# [Required action]
Restate all of the data exactly.

Extracted data Start Marker

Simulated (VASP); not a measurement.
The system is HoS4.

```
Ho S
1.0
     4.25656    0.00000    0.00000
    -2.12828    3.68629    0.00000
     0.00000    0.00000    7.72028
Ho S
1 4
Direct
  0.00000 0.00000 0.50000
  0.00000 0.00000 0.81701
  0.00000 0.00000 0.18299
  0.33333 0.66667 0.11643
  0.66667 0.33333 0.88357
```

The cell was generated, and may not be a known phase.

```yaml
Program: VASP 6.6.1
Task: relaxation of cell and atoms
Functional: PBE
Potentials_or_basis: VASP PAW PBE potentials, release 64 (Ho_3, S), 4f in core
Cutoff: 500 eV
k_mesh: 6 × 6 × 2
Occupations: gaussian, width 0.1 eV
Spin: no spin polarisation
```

Extracted data End Marker

# [Your response]
Simulated (VASP); not a measurement.
The system is HoS4.

```
Ho S
1.0
     4.25656    0.00000    0.00000
    -2.12828    3.68629    0.00000
     0.00000    0.00000    7.72028
Ho S
1 4
Direct
  0.00000 0.00000 0.50000
  0.00000 0.00000 0.81701
  0.00000 0.00000 0.18299
  0.33333 0.66667 0.11643
  0.66667 0.33333 0.88357
```

The cell was generated, and may not be a known phase.

```yaml
Program: VASP 6.6.1
Task: relaxation of cell and atoms
Functional: PBE
Potentials_or_basis: VASP PAW PBE potentials, release 64 (Ho_3, S), 4f in core
Cutoff: 500 eV
k_mesh: 6 × 6 × 2
Occupations: gaussian, width 0.1 eV
Spin: no spin polarisation
```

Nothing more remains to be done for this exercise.